- REQUIREMENT: What you return must match the records below exactly, down to each character.

Segment Start: DATA EXTRACTS
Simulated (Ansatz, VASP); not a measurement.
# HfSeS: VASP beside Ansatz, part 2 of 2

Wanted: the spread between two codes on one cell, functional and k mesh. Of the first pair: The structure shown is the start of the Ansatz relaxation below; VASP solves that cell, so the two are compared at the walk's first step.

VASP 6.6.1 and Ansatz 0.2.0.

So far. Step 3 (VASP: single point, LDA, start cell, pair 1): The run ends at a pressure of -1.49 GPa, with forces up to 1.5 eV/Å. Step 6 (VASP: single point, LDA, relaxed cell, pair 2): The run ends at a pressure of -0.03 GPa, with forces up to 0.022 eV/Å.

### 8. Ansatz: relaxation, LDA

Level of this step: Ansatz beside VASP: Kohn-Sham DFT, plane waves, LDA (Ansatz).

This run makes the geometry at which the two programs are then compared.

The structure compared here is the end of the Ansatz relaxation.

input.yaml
Segment End: DATA EXTRACTS

- YOUR SOLUTION:
Simulated (Ansatz, VASP); not a measurement.
# HfSeS: VASP beside Ansatz, part 2 of 2

Wanted: the spread between two codes on one cell, functional and k mesh. Of the first pair: The structure shown is the start of the Ansatz relaxation below; VASP solves that cell, so the two are compared at the walk's first step.

VASP 6.6.1 and Ansatz 0.2.0.

So far. Step 3 (VASP: single point, LDA, start cell, pair 1): The run ends at a pressure of -1.49 GPa, with forces up to 1.5 eV/Å. Step 6 (VASP: single point, LDA, relaxed cell, pair 2): The run ends at a pressure of -0.03 GPa, with forces up to 0.022 eV/Å.

### 8. Ansatz: relaxation, LDA

Level of this step: Ansatz beside VASP: Kohn-Sham DFT, plane waves, LDA (Ansatz).

This run makes the geometry at which the two programs are then compared.

The structure compared here is the end of the Ansatz relaxation.

input.yaml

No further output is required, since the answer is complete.